§ **EXTRACTED ENTRIES**:
———
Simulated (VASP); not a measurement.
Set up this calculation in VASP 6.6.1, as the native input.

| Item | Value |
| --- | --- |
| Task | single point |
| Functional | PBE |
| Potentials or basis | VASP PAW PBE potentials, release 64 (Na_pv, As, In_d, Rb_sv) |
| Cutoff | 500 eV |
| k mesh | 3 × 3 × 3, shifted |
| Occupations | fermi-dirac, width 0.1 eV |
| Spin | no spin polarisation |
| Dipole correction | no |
———

§ **ASSIGNED TASK**:
Write the material out once more, exactly.

§ **SOLUTION**:
Simulated (VASP); not a measurement.
Set up this calculation in VASP 6.6.1, as the native input.

| Item | Value |
| --- | --- |
| Task | single point |
| Functional | PBE |
| Potentials or basis | VASP PAW PBE potentials, release 64 (Na_pv, As, In_d, Rb_sv) |
| Cutoff | 500 eV |
| k mesh | 3 × 3 × 3, shifted |
| Occupations | fermi-dirac, width 0.1 eV |
| Spin | no spin polarisation |
| Dipole correction | no |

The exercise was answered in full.